• Brief
Take the listing below and print exactly the lines starting at the line containing "Zr6TaO16 (a cell" and ending at the line containing "mesh: 1 × 1 × 1", both ends included, and no others.

• Source data
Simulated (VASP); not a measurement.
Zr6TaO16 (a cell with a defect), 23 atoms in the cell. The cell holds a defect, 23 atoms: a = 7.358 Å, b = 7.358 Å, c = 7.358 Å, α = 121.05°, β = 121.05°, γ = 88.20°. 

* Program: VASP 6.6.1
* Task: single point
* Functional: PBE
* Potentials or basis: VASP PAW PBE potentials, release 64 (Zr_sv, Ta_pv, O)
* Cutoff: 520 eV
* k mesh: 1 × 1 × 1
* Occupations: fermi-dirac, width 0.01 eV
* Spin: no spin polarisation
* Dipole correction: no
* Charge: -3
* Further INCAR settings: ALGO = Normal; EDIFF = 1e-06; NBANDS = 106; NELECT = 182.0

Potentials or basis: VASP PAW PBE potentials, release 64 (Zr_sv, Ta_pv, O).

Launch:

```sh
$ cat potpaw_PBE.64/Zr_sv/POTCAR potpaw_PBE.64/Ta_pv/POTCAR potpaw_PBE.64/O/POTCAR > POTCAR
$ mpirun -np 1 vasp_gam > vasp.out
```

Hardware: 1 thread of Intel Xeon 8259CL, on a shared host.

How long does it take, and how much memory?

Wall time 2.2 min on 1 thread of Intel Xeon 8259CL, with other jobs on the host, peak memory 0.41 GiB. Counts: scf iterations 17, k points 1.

• Result
Zr6TaO16 (a cell with a defect), 23 atoms in the cell. The cell holds a defect, 23 atoms: a = 7.358 Å, b = 7.358 Å, c = 7.358 Å, α = 121.05°, β = 121.05°, γ = 88.20°. 

* Program: VASP 6.6.1
* Task: single point
* Functional: PBE
* Potentials or basis: VASP PAW PBE potentials, release 64 (Zr_sv, Ta_pv, O)
* Cutoff: 520 eV
* k mesh: 1 × 1 × 1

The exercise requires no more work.